Material provided:
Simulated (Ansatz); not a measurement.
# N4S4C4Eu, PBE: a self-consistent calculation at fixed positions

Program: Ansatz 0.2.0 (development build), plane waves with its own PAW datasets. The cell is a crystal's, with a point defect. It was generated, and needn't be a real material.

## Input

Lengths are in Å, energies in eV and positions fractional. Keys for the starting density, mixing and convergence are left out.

Work instruction:
Each line shown above must be repeated exactly.

Exercise result:
Simulated (Ansatz); not a measurement.
# N4S4C4Eu, PBE: a self-consistent calculation at fixed positions

Program: Ansatz 0.2.0 (development build), plane waves with its own PAW datasets. The cell is a crystal's, with a point defect. It was generated, and needn't be a real material.

## Input

Lengths are in Å, energies in eV and positions fractional. Keys for the starting density, mixing and convergence are left out.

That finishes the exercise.